### WORK TASK:
Reproduce the first line of the material below and each line after it, exactly, through the line containing "# TlInTe2 (I4/mcm)", and give nothing more.

### INFORMATION PROVIDED:
⟨

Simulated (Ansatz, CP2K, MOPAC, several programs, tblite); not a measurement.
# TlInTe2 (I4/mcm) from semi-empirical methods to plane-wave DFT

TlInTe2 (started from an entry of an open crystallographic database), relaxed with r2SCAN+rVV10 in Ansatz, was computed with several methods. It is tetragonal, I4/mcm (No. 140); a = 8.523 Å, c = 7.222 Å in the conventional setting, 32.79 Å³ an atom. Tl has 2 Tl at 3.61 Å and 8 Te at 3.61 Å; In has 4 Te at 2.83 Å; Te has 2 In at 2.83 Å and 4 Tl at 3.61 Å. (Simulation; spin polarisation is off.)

⟩

### EXERCISE ANSWER:
Simulated (Ansatz, CP2K, MOPAC, several programs, tblite); not a measurement.
# TlInTe2 (I4/mcm) from semi-empirical methods to plane-wave DFT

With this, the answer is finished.